Assigned task -> An identical copy of all records below is to be written out.

★ ★ ★
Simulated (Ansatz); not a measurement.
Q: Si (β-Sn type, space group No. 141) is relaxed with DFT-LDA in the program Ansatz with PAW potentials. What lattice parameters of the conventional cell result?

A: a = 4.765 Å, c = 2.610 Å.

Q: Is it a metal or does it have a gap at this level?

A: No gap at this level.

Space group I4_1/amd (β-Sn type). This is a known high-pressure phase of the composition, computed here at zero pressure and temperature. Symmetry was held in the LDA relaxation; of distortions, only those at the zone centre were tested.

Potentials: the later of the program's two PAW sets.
★ ★ ★

Response box ->
Simulated (Ansatz); not a measurement.
Q: Si (β-Sn type, space group No. 141) is relaxed with DFT-LDA in the program Ansatz with PAW potentials. What lattice parameters of the conventional cell result?

A: a = 4.765 Å, c = 2.610 Å.

Q: Is it a metal or does it have a gap at this level?

A: No gap at this level.

Space group I4_1/amd (β-Sn type). This is a known high-pressure phase of the composition, computed here at zero pressure and temperature. Symmetry was held in the LDA relaxation; of distortions, only those at the zone centre were tested.

Potentials: the later of the program's two PAW sets.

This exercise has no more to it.